_LISTED RECORDS:_
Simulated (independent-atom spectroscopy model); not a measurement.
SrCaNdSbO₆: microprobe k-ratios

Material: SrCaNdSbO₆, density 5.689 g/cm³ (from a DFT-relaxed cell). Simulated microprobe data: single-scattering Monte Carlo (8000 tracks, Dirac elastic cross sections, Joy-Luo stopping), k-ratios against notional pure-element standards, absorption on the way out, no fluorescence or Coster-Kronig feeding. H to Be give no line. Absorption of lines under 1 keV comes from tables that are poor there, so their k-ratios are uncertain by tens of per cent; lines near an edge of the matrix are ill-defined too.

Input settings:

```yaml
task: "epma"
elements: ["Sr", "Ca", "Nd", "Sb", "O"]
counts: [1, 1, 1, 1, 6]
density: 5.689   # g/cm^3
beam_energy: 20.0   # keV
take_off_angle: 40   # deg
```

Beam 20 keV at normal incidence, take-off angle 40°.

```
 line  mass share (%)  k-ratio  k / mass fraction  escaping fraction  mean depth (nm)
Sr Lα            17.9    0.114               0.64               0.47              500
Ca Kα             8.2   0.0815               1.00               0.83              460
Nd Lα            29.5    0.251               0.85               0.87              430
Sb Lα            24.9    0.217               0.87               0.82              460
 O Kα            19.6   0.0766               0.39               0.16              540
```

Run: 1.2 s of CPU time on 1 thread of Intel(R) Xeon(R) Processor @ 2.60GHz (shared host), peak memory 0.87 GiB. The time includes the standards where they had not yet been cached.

_REQUIREMENT:_ Above are the lines; repeat exactly the ones from the line containing "SrCaNdSbO₆: microprobe k-ratios" down to the line containing "Beam 20 keV", both inclusive.

_RESULT:_
SrCaNdSbO₆: microprobe k-ratios

Material: SrCaNdSbO₆, density 5.689 g/cm³ (from a DFT-relaxed cell). Simulated microprobe data: single-scattering Monte Carlo (8000 tracks, Dirac elastic cross sections, Joy-Luo stopping), k-ratios against notional pure-element standards, absorption on the way out, no fluorescence or Coster-Kronig feeding. H to Be give no line. Absorption of lines under 1 keV comes from tables that are poor there, so their k-ratios are uncertain by tens of per cent; lines near an edge of the matrix are ill-defined too.

Input settings:

```yaml
task: "epma"
elements: ["Sr", "Ca", "Nd", "Sb", "O"]
counts: [1, 1, 1, 1, 6]
density: 5.689   # g/cm^3
beam_energy: 20.0   # keV
take_off_angle: 40   # deg
```

Beam 20 keV at normal incidence, take-off angle 40°.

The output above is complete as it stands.